Material shown: Begin

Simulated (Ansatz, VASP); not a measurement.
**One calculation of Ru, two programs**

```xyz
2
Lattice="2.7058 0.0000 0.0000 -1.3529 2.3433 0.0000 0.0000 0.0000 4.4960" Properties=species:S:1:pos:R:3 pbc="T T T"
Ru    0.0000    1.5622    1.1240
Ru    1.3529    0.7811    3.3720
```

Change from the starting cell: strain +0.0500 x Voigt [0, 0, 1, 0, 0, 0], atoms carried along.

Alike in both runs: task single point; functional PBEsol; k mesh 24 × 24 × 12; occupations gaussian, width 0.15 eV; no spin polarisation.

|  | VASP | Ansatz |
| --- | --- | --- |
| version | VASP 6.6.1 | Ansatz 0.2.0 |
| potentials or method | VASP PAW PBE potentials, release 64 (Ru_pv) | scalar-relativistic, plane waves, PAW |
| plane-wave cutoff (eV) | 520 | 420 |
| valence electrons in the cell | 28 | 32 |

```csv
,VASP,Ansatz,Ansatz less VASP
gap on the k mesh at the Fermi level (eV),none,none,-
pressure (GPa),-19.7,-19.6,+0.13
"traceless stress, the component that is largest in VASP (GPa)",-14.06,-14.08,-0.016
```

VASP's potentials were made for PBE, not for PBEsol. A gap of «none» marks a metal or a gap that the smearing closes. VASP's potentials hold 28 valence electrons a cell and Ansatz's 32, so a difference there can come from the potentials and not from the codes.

Material shown: End

[Requirement] Nothing but the lines from the start of the data above through the line with "Alike in both" should appear in your answer, copied exactly.

[Written response]
Simulated (Ansatz, VASP); not a measurement.
**One calculation of Ru, two programs**

```xyz
2
Lattice="2.7058 0.0000 0.0000 -1.3529 2.3433 0.0000 0.0000 0.0000 4.4960" Properties=species:S:1:pos:R:3 pbc="T T T"
Ru    0.0000    1.5622    1.1240
Ru    1.3529    0.7811    3.3720
```

Change from the starting cell: strain +0.0500 x Voigt [0, 0, 1, 0, 0, 0], atoms carried along.

Alike in both runs: task single point; functional PBEsol; k mesh 24 × 24 × 12; occupations gaussian, width 0.15 eV; no spin polarisation.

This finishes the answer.